- [Task item]
Please output exactly the part of the records below that opens with the line containing "spin polarisation |" and closes with the line containing "15.126 Å³/atom give?", both lines included, and nothing else.

*** Exercise data Section Begins ***

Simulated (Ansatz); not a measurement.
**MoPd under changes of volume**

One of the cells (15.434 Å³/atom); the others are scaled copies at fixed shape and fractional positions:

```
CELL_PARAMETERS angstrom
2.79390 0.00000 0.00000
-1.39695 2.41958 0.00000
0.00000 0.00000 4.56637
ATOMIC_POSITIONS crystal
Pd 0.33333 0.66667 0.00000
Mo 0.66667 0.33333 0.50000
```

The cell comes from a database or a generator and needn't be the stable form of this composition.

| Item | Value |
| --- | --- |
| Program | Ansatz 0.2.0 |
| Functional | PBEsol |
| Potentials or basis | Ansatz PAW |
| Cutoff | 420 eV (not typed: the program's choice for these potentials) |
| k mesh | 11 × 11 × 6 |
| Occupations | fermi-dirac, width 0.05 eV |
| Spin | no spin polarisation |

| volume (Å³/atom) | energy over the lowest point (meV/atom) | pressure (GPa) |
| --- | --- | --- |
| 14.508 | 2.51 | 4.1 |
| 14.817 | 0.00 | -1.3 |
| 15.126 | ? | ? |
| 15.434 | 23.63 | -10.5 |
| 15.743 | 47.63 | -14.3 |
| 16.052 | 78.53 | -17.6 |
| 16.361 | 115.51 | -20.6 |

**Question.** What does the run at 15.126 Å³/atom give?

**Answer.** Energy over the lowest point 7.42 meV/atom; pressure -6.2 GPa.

*** Exercise data Section Ends ***

- [Exercise answer]
| Spin | no spin polarisation |

| volume (Å³/atom) | energy over the lowest point (meV/atom) | pressure (GPa) |
| --- | --- | --- |
| 14.508 | 2.51 | 4.1 |
| 14.817 | 0.00 | -1.3 |
| 15.126 | ? | ? |
| 15.434 | 23.63 | -10.5 |
| 15.743 | 47.63 | -14.3 |
| 16.052 | 78.53 | -17.6 |
| 16.361 | 115.51 | -20.6 |

**Question.** What does the run at 15.126 Å³/atom give?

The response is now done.